━━━━━━━━━━━━━━━━━━━━━━━━━━━━━━

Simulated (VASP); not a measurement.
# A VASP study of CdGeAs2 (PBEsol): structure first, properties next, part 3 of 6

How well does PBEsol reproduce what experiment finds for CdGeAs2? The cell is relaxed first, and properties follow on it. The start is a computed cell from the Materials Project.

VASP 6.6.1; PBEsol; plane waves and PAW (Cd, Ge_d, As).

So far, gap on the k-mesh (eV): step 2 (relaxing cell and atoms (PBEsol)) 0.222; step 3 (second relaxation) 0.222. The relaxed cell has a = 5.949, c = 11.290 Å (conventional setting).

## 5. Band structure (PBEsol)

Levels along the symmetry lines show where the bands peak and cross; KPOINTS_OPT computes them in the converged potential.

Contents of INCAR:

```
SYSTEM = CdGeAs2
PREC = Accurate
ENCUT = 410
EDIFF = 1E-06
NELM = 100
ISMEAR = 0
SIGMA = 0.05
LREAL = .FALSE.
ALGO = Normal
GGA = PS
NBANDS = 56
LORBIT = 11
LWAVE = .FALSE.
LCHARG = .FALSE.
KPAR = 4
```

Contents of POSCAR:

━━━━━━━━━━━━━━━━━━━━━━━━━━━━━━

- _Work task_:
Find the line with "So far, gap" in the material above. Reproduce it and each line after it up to and including the line with "## 5. Band structure (PBEsol)".

- _Answer area_:
So far, gap on the k-mesh (eV): step 2 (relaxing cell and atoms (PBEsol)) 0.222; step 3 (second relaxation) 0.222. The relaxed cell has a = 5.949, c = 11.290 Å (conventional setting).

## 5. Band structure (PBEsol)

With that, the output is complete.